.....

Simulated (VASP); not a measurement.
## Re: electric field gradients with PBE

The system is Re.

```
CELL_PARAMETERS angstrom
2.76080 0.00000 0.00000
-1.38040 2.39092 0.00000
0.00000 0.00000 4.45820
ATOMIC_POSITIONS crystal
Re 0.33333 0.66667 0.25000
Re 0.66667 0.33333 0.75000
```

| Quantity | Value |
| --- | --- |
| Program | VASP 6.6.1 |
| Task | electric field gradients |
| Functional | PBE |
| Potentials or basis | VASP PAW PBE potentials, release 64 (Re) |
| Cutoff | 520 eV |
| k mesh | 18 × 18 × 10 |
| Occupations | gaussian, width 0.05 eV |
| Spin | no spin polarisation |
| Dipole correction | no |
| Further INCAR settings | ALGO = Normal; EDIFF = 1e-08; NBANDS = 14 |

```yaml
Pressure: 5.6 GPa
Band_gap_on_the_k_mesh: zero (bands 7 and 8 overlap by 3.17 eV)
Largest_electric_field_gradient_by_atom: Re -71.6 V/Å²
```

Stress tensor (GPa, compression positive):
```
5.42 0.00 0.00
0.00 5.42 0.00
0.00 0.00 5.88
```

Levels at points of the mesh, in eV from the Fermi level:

.....

WORK ORDER: Retype the entries precisely as they stand.

RESULT:
Simulated (VASP); not a measurement.
## Re: electric field gradients with PBE

The system is Re.

```
CELL_PARAMETERS angstrom
2.76080 0.00000 0.00000
-1.38040 2.39092 0.00000
0.00000 0.00000 4.45820
ATOMIC_POSITIONS crystal
Re 0.33333 0.66667 0.25000
Re 0.66667 0.33333 0.75000
```

| Quantity | Value |
| --- | --- |
| Program | VASP 6.6.1 |
| Task | electric field gradients |
| Functional | PBE |
| Potentials or basis | VASP PAW PBE potentials, release 64 (Re) |
| Cutoff | 520 eV |
| k mesh | 18 × 18 × 10 |
| Occupations | gaussian, width 0.05 eV |
| Spin | no spin polarisation |
| Dipole correction | no |
| Further INCAR settings | ALGO = Normal; EDIFF = 1e-08; NBANDS = 14 |

```yaml
Pressure: 5.6 GPa
Band_gap_on_the_k_mesh: zero (bands 7 and 8 overlap by 3.17 eV)
Largest_electric_field_gradient_by_atom: Re -71.6 V/Å²
```

Stress tensor (GPa, compression positive):
```
5.42 0.00 0.00
0.00 5.42 0.00
0.00 0.00 5.88
```

Levels at points of the mesh, in eV from the Fermi level:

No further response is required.